WORK REQUEST: Up to and including the line containing "Wanted: the geometry", please reproduce the lines of the listing below, starting from the top.

□ □ □ □ □ □ □

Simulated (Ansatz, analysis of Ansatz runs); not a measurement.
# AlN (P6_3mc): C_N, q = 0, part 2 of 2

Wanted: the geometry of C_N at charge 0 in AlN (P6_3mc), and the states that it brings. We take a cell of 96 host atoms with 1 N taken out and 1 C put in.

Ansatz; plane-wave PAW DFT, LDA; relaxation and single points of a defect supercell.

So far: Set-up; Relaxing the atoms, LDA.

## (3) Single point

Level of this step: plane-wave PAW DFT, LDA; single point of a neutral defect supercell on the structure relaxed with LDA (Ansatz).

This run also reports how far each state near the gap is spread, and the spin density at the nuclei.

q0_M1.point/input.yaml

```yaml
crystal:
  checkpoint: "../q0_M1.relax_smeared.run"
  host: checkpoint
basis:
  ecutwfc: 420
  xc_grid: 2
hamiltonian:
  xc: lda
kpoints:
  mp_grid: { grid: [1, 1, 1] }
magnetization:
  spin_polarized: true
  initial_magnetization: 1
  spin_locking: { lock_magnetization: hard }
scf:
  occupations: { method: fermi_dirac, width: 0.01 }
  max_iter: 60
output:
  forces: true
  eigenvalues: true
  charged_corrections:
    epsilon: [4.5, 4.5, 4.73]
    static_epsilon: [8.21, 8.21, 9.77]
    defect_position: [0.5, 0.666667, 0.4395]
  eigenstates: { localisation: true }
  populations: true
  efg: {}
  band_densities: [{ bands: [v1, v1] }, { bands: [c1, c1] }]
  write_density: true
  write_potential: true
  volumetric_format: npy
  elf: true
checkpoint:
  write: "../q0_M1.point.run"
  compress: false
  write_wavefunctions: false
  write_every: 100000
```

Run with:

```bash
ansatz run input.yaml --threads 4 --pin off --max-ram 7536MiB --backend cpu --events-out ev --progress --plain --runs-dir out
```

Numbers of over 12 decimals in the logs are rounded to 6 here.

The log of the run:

□ □ □ □ □ □ □

EXERCISE ANSWER:
Simulated (Ansatz, analysis of Ansatz runs); not a measurement.
# AlN (P6_3mc): C_N, q = 0, part 2 of 2

Wanted: the geometry of C_N at charge 0 in AlN (P6_3mc), and the states that it brings. We take a cell of 96 host atoms with 1 N taken out and 1 C put in.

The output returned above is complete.